- **ACTIVITY**: Repeat exactly, and only, the lines of the entries below from the one with "3 stationary structures" through the one with "### Which is", both ends included.

·····

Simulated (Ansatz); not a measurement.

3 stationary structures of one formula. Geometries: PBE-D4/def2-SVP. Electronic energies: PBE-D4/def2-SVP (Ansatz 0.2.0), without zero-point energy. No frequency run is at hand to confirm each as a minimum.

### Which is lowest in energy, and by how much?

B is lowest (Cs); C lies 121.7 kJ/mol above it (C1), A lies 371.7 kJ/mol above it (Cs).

·····

- **WORKED SOLUTION**:
3 stationary structures of one formula. Geometries: PBE-D4/def2-SVP. Electronic energies: PBE-D4/def2-SVP (Ansatz 0.2.0), without zero-point energy. No frequency run is at hand to confirm each as a minimum.

### Which is lowest in energy, and by how much?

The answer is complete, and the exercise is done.